All records are to be restated exactly, each line as it reads.

DATA SHOWN →
═══

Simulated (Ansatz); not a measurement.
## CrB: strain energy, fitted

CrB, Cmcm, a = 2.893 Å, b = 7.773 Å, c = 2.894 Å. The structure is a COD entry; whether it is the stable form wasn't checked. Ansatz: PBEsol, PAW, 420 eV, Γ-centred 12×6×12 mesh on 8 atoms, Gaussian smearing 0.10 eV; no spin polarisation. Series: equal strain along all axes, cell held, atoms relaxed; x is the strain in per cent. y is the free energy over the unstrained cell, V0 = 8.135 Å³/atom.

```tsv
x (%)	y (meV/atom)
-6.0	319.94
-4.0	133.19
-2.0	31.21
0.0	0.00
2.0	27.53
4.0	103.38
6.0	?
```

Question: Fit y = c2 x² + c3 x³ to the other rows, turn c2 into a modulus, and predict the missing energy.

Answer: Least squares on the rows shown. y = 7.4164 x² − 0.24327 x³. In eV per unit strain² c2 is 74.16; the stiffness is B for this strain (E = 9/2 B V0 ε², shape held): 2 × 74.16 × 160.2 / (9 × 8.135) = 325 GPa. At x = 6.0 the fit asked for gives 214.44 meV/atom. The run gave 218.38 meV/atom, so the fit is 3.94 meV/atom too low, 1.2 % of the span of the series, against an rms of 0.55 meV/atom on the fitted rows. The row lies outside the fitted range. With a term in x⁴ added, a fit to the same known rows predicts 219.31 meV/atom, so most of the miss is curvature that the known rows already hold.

═══

WORKED SOLUTION →
Simulated (Ansatz); not a measurement.
## CrB: strain energy, fitted

CrB, Cmcm, a = 2.893 Å, b = 7.773 Å, c = 2.894 Å. The structure is a COD entry; whether it is the stable form wasn't checked. Ansatz: PBEsol, PAW, 420 eV, Γ-centred 12×6×12 mesh on 8 atoms, Gaussian smearing 0.10 eV; no spin polarisation. Series: equal strain along all axes, cell held, atoms relaxed; x is the strain in per cent. y is the free energy over the unstrained cell, V0 = 8.135 Å³/atom.

```tsv
x (%)	y (meV/atom)
-6.0	319.94
-4.0	133.19
-2.0	31.21
0.0	0.00
2.0	27.53
4.0	103.38
6.0	?
```

Question: Fit y = c2 x² + c3 x³ to the other rows, turn c2 into a modulus, and predict the missing energy.

Answer: Least squares on the rows shown. y = 7.4164 x² − 0.24327 x³. In eV per unit strain² c2 is 74.16; the stiffness is B for this strain (E = 9/2 B V0 ε², shape held): 2 × 74.16 × 160.2 / (9 × 8.135) = 325 GPa. At x = 6.0 the fit asked for gives 214.44 meV/atom. The run gave 218.38 meV/atom, so the fit is 3.94 meV/atom too low, 1.2 % of the span of the series, against an rms of 0.55 meV/atom on the fitted rows. The row lies outside the fitted range. With a term in x⁴ added, a fit to the same known rows predicts 219.31 meV/atom, so most of the miss is curvature that the known rows already hold.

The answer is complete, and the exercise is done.